● **STORED DATA**
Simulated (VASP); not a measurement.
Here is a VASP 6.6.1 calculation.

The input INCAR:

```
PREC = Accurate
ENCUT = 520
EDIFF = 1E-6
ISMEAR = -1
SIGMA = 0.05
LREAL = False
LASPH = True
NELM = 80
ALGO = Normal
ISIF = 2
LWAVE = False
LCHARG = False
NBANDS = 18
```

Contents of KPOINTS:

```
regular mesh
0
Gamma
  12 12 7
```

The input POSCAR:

● **TASK ITEM**
When transcribing the data, keep every line exactly as it is.

● **EXPECTED ANSWER**
Simulated (VASP); not a measurement.
Here is a VASP 6.6.1 calculation.

The input INCAR:

```
PREC = Accurate
ENCUT = 520
EDIFF = 1E-6
ISMEAR = -1
SIGMA = 0.05
LREAL = False
LASPH = True
NELM = 80
ALGO = Normal
ISIF = 2
LWAVE = False
LCHARG = False
NBANDS = 18
```

Contents of KPOINTS:

```
regular mesh
0
Gamma
  12 12 7
```

The input POSCAR:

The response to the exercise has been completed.